▶ [Dataset]:
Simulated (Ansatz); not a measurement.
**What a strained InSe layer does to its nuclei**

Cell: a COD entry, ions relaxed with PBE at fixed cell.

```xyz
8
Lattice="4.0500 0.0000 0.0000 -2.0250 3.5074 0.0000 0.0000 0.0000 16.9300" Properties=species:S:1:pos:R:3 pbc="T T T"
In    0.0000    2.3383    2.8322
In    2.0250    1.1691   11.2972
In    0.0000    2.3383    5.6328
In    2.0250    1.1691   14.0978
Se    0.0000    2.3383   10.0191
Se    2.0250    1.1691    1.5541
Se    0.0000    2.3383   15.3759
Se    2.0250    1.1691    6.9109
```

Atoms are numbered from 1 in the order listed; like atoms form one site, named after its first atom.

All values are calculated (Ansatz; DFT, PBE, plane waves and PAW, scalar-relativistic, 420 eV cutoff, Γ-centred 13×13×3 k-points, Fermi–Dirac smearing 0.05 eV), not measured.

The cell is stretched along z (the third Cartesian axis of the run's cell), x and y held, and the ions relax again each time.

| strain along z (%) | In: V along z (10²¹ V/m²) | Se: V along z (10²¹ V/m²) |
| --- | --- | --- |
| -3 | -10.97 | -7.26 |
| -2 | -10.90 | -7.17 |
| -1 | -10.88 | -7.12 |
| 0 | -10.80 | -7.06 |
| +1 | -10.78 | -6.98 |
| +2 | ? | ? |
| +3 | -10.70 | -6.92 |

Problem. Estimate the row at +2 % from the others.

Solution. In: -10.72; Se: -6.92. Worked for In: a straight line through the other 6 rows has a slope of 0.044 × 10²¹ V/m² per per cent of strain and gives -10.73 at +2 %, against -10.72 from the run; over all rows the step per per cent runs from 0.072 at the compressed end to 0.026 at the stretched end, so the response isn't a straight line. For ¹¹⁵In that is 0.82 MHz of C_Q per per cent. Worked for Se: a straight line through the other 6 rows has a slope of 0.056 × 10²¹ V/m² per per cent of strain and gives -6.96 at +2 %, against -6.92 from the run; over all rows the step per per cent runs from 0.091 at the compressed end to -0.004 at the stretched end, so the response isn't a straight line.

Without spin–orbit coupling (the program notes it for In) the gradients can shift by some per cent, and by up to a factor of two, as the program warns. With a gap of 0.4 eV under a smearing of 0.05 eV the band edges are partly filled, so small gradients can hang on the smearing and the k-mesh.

▶ [Action item]:
Transcribe the lines from the first line of the records through the line that contains "Atoms are numbered", both included, and add nothing else.

▶ [Exercise output]:
Simulated (Ansatz); not a measurement.
**What a strained InSe layer does to its nuclei**

Cell: a COD entry, ions relaxed with PBE at fixed cell.

```xyz
8
Lattice="4.0500 0.0000 0.0000 -2.0250 3.5074 0.0000 0.0000 0.0000 16.9300" Properties=species:S:1:pos:R:3 pbc="T T T"
In    0.0000    2.3383    2.8322
In    2.0250    1.1691   11.2972
In    0.0000    2.3383    5.6328
In    2.0250    1.1691   14.0978
Se    0.0000    2.3383   10.0191
Se    2.0250    1.1691    1.5541
Se    0.0000    2.3383   15.3759
Se    2.0250    1.1691    6.9109
```

Atoms are numbered from 1 in the order listed; like atoms form one site, named after its first atom.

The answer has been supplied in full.